● ACTIVITY
Below this sentence is a listing; return exactly its lines from the one with "The pair of" to the one with "Times are rough, for", both kept, and nothing more.

= Beginning of Section =

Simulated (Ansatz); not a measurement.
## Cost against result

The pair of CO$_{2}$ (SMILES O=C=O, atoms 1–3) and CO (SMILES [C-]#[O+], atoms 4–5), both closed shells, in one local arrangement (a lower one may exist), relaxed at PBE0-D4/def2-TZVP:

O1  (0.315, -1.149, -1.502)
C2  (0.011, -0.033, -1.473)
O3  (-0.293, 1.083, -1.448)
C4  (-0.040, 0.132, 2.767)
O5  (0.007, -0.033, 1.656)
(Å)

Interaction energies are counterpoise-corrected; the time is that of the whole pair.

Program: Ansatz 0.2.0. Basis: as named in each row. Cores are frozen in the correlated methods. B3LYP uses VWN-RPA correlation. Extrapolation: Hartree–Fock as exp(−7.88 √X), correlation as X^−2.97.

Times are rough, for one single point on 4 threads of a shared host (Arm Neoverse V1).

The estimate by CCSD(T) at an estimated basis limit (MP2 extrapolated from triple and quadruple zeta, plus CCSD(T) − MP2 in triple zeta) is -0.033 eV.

= End of Section =

● RESULT
The pair of CO$_{2}$ (SMILES O=C=O, atoms 1–3) and CO (SMILES [C-]#[O+], atoms 4–5), both closed shells, in one local arrangement (a lower one may exist), relaxed at PBE0-D4/def2-TZVP:

O1  (0.315, -1.149, -1.502)
C2  (0.011, -0.033, -1.473)
O3  (-0.293, 1.083, -1.448)
C4  (-0.040, 0.132, 2.767)
O5  (0.007, -0.033, 1.656)
(Å)

Interaction energies are counterpoise-corrected; the time is that of the whole pair.

Program: Ansatz 0.2.0. Basis: as named in each row. Cores are frozen in the correlated methods. B3LYP uses VWN-RPA correlation. Extrapolation: Hartree–Fock as exp(−7.88 √X), correlation as X^−2.97.

Times are rough, for one single point on 4 threads of a shared host (Arm Neoverse V1).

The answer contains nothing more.